Transcribe the data that follows precisely, omitting nothing.

• Provided records:
____________

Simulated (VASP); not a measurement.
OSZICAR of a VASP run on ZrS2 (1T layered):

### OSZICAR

____________

• Your response:
Simulated (VASP); not a measurement.
OSZICAR of a VASP run on ZrS2 (1T layered):

### OSZICAR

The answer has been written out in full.